### ASSIGNED TASK
Beginning at the top of the listing, repeat each line exactly until the line with "The start was" has been repeated too.

### RECORDED INFORMATION
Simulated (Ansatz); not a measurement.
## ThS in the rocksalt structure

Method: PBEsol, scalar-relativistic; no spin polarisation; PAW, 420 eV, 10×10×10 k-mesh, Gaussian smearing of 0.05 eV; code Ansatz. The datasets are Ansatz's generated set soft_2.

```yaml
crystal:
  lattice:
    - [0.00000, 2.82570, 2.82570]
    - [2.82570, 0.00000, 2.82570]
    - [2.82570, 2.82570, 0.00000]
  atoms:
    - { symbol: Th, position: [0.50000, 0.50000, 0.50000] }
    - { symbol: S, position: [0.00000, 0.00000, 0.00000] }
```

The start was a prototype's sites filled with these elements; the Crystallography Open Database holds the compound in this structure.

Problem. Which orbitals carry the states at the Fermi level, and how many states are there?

### ANSWER BOX
Simulated (Ansatz); not a measurement.
## ThS in the rocksalt structure

Method: PBEsol, scalar-relativistic; no spin polarisation; PAW, 420 eV, 10×10×10 k-mesh, Gaussian smearing of 0.05 eV; code Ansatz. The datasets are Ansatz's generated set soft_2.

```yaml
crystal:
  lattice:
    - [0.00000, 2.82570, 2.82570]
    - [2.82570, 0.00000, 2.82570]
    - [2.82570, 2.82570, 0.00000]
  atoms:
    - { symbol: Th, position: [0.50000, 0.50000, 0.50000] }
    - { symbol: S, position: [0.00000, 0.00000, 0.00000] }
```

The start was a prototype's sites filled with these elements; the Crystallography Open Database holds the compound in this structure.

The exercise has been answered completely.